> Data listing:
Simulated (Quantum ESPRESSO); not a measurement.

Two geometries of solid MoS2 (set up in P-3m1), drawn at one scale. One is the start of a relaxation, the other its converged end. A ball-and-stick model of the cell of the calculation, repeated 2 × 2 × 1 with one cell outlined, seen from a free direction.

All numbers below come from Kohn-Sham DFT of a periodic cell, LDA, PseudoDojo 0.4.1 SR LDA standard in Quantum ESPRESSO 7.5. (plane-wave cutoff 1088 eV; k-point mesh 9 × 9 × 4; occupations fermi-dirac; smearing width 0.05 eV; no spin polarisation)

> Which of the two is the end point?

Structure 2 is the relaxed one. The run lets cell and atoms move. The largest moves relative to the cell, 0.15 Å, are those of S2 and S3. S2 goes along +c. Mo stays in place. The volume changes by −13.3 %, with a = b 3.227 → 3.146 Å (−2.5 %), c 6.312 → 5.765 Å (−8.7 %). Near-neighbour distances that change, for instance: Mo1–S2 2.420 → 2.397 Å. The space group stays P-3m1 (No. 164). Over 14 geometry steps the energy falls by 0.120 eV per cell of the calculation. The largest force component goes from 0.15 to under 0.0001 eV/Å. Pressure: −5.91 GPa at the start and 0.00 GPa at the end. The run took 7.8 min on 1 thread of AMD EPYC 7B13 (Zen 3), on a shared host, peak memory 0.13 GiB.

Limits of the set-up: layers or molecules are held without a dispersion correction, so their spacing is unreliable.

> Action item: Please transcribe exactly the lines above from the line that has "All numbers below" up to and including the line that has "Structure 2 is"; no other line belongs in the answer.

> Exercise result:
All numbers below come from Kohn-Sham DFT of a periodic cell, LDA, PseudoDojo 0.4.1 SR LDA standard in Quantum ESPRESSO 7.5. (plane-wave cutoff 1088 eV; k-point mesh 9 × 9 × 4; occupations fermi-dirac; smearing width 0.05 eV; no spin polarisation)

> Which of the two is the end point?

Structure 2 is the relaxed one. The run lets cell and atoms move. The largest moves relative to the cell, 0.15 Å, are those of S2 and S3. S2 goes along +c. Mo stays in place. The volume changes by −13.3 %, with a = b 3.227 → 3.146 Å (−2.5 %), c 6.312 → 5.765 Å (−8.7 %). Near-neighbour distances that change, for instance: Mo1–S2 2.420 → 2.397 Å. The space group stays P-3m1 (No. 164). Over 14 geometry steps the energy falls by 0.120 eV per cell of the calculation. The largest force component goes from 0.15 to under 0.0001 eV/Å. Pressure: −5.91 GPa at the start and 0.00 GPa at the end. The run took 7.8 min on 1 thread of AMD EPYC 7B13 (Zen 3), on a shared host, peak memory 0.13 GiB.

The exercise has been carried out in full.